◆ RECORD SET ◆
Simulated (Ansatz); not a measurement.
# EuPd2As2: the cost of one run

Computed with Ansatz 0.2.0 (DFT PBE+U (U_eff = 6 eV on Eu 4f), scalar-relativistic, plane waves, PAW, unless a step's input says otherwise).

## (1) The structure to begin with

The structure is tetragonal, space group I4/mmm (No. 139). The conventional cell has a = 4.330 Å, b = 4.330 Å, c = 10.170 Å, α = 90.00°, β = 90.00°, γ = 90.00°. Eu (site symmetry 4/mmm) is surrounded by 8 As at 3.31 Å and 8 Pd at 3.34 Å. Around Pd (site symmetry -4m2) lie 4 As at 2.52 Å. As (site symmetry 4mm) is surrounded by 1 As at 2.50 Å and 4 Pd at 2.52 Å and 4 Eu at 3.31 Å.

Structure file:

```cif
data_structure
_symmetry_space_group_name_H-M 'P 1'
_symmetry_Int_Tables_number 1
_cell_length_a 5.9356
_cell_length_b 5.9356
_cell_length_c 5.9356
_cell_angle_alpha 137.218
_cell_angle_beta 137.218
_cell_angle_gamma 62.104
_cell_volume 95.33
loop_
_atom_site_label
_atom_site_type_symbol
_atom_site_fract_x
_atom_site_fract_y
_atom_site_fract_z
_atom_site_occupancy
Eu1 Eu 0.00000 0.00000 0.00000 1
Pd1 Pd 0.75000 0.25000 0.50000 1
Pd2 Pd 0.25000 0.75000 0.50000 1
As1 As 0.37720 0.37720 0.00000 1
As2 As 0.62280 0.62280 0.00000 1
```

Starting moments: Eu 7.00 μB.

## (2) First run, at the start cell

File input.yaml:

◆ WORK ORDER ◆
From the data above, reproduce word for word the lines running from the line with "# EuPd2As2: the cost of one run" to the line with "## (2) First run, at the start cell", ends included.

◆ EXERCISE OUTPUT ◆
# EuPd2As2: the cost of one run

Computed with Ansatz 0.2.0 (DFT PBE+U (U_eff = 6 eV on Eu 4f), scalar-relativistic, plane waves, PAW, unless a step's input says otherwise).

## (1) The structure to begin with

The structure is tetragonal, space group I4/mmm (No. 139). The conventional cell has a = 4.330 Å, b = 4.330 Å, c = 10.170 Å, α = 90.00°, β = 90.00°, γ = 90.00°. Eu (site symmetry 4/mmm) is surrounded by 8 As at 3.31 Å and 8 Pd at 3.34 Å. Around Pd (site symmetry -4m2) lie 4 As at 2.52 Å. As (site symmetry 4mm) is surrounded by 1 As at 2.50 Å and 4 Pd at 2.52 Å and 4 Eu at 3.31 Å.

Structure file:

```cif
data_structure
_symmetry_space_group_name_H-M 'P 1'
_symmetry_Int_Tables_number 1
_cell_length_a 5.9356
_cell_length_b 5.9356
_cell_length_c 5.9356
_cell_angle_alpha 137.218
_cell_angle_beta 137.218
_cell_angle_gamma 62.104
_cell_volume 95.33
loop_
_atom_site_label
_atom_site_type_symbol
_atom_site_fract_x
_atom_site_fract_y
_atom_site_fract_z
_atom_site_occupancy
Eu1 Eu 0.00000 0.00000 0.00000 1
Pd1 Pd 0.75000 0.25000 0.50000 1
Pd2 Pd 0.25000 0.75000 0.50000 1
As1 As 0.37720 0.37720 0.00000 1
As2 As 0.62280 0.62280 0.00000 1
```

Starting moments: Eu 7.00 μB.

## (2) First run, at the start cell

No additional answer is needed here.